[Start of Attachment]
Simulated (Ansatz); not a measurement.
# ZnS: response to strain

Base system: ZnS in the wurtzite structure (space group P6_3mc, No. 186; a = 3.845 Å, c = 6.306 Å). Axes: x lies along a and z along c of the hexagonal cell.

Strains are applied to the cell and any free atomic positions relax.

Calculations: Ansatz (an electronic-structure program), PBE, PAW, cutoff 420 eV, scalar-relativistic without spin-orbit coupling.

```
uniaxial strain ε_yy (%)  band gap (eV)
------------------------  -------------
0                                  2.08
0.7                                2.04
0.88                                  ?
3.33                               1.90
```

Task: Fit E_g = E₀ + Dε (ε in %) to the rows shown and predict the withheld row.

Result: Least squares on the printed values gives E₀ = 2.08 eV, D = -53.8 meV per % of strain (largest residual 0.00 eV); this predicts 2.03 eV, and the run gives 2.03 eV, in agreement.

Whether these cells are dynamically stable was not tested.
[End of Attachment]

BRIEF: Extract the data in full. Keep it word for word.

EXPECTED ANSWER:
Simulated (Ansatz); not a measurement.
# ZnS: response to strain

Base system: ZnS in the wurtzite structure (space group P6_3mc, No. 186; a = 3.845 Å, c = 6.306 Å). Axes: x lies along a and z along c of the hexagonal cell.

Strains are applied to the cell and any free atomic positions relax.

Calculations: Ansatz (an electronic-structure program), PBE, PAW, cutoff 420 eV, scalar-relativistic without spin-orbit coupling.

```
uniaxial strain ε_yy (%)  band gap (eV)
------------------------  -------------
0                                  2.08
0.7                                2.04
0.88                                  ?
3.33                               1.90
```

Task: Fit E_g = E₀ + Dε (ε in %) to the rows shown and predict the withheld row.

Result: Least squares on the printed values gives E₀ = 2.08 eV, D = -53.8 meV per % of strain (largest residual 0.00 eV); this predicts 2.03 eV, and the run gives 2.03 eV, in agreement.

Whether these cells are dynamically stable was not tested.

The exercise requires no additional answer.